> Required action
Would you set down every entry shown below, precisely as written?

> Records shown
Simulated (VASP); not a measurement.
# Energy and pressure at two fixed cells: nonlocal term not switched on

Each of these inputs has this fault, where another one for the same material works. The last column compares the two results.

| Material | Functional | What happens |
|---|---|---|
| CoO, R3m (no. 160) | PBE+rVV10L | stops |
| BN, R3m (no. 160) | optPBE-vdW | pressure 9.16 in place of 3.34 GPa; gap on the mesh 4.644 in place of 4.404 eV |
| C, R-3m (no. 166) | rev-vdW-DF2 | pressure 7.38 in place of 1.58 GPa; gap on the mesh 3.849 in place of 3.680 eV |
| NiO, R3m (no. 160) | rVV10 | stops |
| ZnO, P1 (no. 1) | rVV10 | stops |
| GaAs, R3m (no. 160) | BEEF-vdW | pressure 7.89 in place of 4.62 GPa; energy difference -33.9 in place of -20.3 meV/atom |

> Response
Simulated (VASP); not a measurement.
# Energy and pressure at two fixed cells: nonlocal term not switched on

Each of these inputs has this fault, where another one for the same material works. The last column compares the two results.

| Material | Functional | What happens |
|---|---|---|
| CoO, R3m (no. 160) | PBE+rVV10L | stops |
| BN, R3m (no. 160) | optPBE-vdW | pressure 9.16 in place of 3.34 GPa; gap on the mesh 4.644 in place of 4.404 eV |
| C, R-3m (no. 166) | rev-vdW-DF2 | pressure 7.38 in place of 1.58 GPa; gap on the mesh 3.849 in place of 3.680 eV |
| NiO, R3m (no. 160) | rVV10 | stops |
| ZnO, P1 (no. 1) | rVV10 | stops |
| GaAs, R3m (no. 160) | BEEF-vdW | pressure 7.89 in place of 4.62 GPa; energy difference -33.9 in place of -20.3 meV/atom |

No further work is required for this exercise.